================================

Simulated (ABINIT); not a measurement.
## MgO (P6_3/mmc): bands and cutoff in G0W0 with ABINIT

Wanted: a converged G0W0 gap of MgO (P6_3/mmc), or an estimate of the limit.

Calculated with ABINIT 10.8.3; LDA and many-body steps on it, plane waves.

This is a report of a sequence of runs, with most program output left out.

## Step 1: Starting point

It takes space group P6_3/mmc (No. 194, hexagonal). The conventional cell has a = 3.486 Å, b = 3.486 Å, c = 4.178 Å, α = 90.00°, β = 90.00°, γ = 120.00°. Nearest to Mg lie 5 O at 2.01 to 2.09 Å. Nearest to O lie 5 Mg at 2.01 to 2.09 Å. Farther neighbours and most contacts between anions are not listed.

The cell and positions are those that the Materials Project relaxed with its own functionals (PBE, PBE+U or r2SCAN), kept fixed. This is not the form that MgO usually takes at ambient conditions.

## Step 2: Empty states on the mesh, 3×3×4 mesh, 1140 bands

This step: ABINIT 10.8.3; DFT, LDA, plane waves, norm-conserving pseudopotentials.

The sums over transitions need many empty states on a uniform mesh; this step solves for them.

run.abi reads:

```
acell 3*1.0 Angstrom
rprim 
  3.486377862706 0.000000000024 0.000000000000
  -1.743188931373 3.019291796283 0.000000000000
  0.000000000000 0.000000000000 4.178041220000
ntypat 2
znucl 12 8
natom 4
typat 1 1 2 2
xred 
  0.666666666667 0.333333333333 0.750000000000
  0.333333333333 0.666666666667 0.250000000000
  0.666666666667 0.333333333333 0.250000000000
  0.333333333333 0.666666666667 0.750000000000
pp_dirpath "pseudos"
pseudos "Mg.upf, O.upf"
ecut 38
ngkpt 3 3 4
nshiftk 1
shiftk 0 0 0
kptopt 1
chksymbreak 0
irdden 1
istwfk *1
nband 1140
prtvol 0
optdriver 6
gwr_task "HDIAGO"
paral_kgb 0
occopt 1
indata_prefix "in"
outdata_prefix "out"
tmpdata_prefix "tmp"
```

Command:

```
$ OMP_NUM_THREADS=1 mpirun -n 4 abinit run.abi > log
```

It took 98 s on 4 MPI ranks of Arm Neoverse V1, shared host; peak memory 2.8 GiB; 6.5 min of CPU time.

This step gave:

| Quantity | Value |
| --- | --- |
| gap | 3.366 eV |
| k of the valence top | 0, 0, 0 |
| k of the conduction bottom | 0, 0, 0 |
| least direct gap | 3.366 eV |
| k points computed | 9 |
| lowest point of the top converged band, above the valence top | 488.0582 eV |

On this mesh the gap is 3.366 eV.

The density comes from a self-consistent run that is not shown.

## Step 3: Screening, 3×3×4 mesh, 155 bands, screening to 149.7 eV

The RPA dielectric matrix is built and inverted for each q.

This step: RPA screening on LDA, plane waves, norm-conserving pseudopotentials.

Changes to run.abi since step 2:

================================

**Work order:** With the first line of the material as the start and the line containing "## Step 1: Starting point" as the end, repeat that span exactly and add nothing.

**Written response:**
Simulated (ABINIT); not a measurement.
## MgO (P6_3/mmc): bands and cutoff in G0W0 with ABINIT

Wanted: a converged G0W0 gap of MgO (P6_3/mmc), or an estimate of the limit.

Calculated with ABINIT 10.8.3; LDA and many-body steps on it, plane waves.

This is a report of a sequence of runs, with most program output left out.

## Step 1: Starting point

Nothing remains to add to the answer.